----------

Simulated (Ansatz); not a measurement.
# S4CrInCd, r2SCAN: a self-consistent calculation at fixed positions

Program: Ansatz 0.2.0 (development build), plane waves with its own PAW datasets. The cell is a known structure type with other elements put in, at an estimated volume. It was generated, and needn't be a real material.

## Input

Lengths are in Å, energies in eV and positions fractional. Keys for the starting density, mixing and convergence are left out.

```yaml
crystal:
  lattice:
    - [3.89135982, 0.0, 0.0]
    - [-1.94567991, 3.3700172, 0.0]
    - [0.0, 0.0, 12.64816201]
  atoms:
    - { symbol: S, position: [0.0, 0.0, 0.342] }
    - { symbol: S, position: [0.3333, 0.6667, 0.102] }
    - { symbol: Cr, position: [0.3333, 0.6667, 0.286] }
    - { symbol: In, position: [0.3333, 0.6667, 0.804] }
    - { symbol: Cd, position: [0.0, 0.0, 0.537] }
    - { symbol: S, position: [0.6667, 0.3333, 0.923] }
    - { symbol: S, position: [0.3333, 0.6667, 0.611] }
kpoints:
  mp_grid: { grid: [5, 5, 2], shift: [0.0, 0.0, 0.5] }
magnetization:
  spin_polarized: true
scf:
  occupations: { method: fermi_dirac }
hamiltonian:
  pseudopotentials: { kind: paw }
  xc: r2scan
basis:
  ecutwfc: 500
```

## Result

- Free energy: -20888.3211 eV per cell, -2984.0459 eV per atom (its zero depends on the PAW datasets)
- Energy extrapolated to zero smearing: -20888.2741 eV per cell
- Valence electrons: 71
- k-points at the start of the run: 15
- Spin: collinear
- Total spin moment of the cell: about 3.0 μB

----------

Once you have read the records above, output each of them verbatim.

Simulated (Ansatz); not a measurement.
# S4CrInCd, r2SCAN: a self-consistent calculation at fixed positions

Program: Ansatz 0.2.0 (development build), plane waves with its own PAW datasets. The cell is a known structure type with other elements put in, at an estimated volume. It was generated, and needn't be a real material.

## Input

Lengths are in Å, energies in eV and positions fractional. Keys for the starting density, mixing and convergence are left out.

```yaml
crystal:
  lattice:
    - [3.89135982, 0.0, 0.0]
    - [-1.94567991, 3.3700172, 0.0]
    - [0.0, 0.0, 12.64816201]
  atoms:
    - { symbol: S, position: [0.0, 0.0, 0.342] }
    - { symbol: S, position: [0.3333, 0.6667, 0.102] }
    - { symbol: Cr, position: [0.3333, 0.6667, 0.286] }
    - { symbol: In, position: [0.3333, 0.6667, 0.804] }
    - { symbol: Cd, position: [0.0, 0.0, 0.537] }
    - { symbol: S, position: [0.6667, 0.3333, 0.923] }
    - { symbol: S, position: [0.3333, 0.6667, 0.611] }
kpoints:
  mp_grid: { grid: [5, 5, 2], shift: [0.0, 0.0, 0.5] }
magnetization:
  spin_polarized: true
scf:
  occupations: { method: fermi_dirac }
hamiltonian:
  pseudopotentials: { kind: paw }
  xc: r2scan
basis:
  ecutwfc: 500
```

## Result

- Free energy: -20888.3211 eV per cell, -2984.0459 eV per atom (its zero depends on the PAW datasets)
- Energy extrapolated to zero smearing: -20888.2741 eV per cell
- Valence electrons: 71
- k-points at the start of the run: 15
- Spin: collinear
- Total spin moment of the cell: about 3.0 μB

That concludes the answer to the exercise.